──────── INFORMATION
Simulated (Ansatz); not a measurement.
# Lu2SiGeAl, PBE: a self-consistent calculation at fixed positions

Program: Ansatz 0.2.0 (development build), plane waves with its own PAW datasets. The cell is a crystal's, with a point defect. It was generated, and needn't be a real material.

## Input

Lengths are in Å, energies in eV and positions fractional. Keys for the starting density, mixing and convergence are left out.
────────────────

__REQUIRED ACTION__
All the material above should be copied word for word.

__EXERCISE SOLUTION__
Simulated (Ansatz); not a measurement.
# Lu2SiGeAl, PBE: a self-consistent calculation at fixed positions

Program: Ansatz 0.2.0 (development build), plane waves with its own PAW datasets. The cell is a crystal's, with a point defect. It was generated, and needn't be a real material.

## Input

Lengths are in Å, energies in eV and positions fractional. Keys for the starting density, mixing and convergence are left out.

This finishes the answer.